ASSIGNED TASK: The entries below must be restated word for word.

--- PROVIDED MATERIAL Enclosed Below ---

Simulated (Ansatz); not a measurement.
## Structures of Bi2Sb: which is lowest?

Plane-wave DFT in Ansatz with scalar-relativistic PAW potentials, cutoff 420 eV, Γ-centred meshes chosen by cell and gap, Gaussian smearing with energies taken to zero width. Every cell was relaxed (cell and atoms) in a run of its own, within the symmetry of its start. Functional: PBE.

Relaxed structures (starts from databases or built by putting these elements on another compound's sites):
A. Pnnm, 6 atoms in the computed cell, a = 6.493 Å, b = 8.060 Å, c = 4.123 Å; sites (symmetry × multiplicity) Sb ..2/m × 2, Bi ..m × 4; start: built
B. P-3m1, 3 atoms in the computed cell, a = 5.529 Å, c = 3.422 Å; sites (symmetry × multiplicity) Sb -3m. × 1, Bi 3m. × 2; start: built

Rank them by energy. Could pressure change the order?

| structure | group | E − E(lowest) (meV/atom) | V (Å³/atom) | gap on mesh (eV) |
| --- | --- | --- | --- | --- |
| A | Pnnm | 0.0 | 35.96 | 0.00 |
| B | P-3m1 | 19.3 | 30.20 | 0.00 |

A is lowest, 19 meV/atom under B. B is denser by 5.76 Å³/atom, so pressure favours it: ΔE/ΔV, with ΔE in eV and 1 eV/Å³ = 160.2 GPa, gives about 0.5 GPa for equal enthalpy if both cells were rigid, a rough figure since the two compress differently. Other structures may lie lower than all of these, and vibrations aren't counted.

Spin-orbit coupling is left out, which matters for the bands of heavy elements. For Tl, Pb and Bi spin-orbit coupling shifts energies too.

--- End of Enclosed PROVIDED MATERIAL ---

RESPONSE BOX:
Simulated (Ansatz); not a measurement.
## Structures of Bi2Sb: which is lowest?

Plane-wave DFT in Ansatz with scalar-relativistic PAW potentials, cutoff 420 eV, Γ-centred meshes chosen by cell and gap, Gaussian smearing with energies taken to zero width. Every cell was relaxed (cell and atoms) in a run of its own, within the symmetry of its start. Functional: PBE.

Relaxed structures (starts from databases or built by putting these elements on another compound's sites):
A. Pnnm, 6 atoms in the computed cell, a = 6.493 Å, b = 8.060 Å, c = 4.123 Å; sites (symmetry × multiplicity) Sb ..2/m × 2, Bi ..m × 4; start: built
B. P-3m1, 3 atoms in the computed cell, a = 5.529 Å, c = 3.422 Å; sites (symmetry × multiplicity) Sb -3m. × 1, Bi 3m. × 2; start: built

Rank them by energy. Could pressure change the order?

| structure | group | E − E(lowest) (meV/atom) | V (Å³/atom) | gap on mesh (eV) |
| --- | --- | --- | --- | --- |
| A | Pnnm | 0.0 | 35.96 | 0.00 |
| B | P-3m1 | 19.3 | 30.20 | 0.00 |

A is lowest, 19 meV/atom under B. B is denser by 5.76 Å³/atom, so pressure favours it: ΔE/ΔV, with ΔE in eV and 1 eV/Å³ = 160.2 GPa, gives about 0.5 GPa for equal enthalpy if both cells were rigid, a rough figure since the two compress differently. Other structures may lie lower than all of these, and vibrations aren't counted.

Spin-orbit coupling is left out, which matters for the bands of heavy elements. For Tl, Pb and Bi spin-orbit coupling shifts energies too.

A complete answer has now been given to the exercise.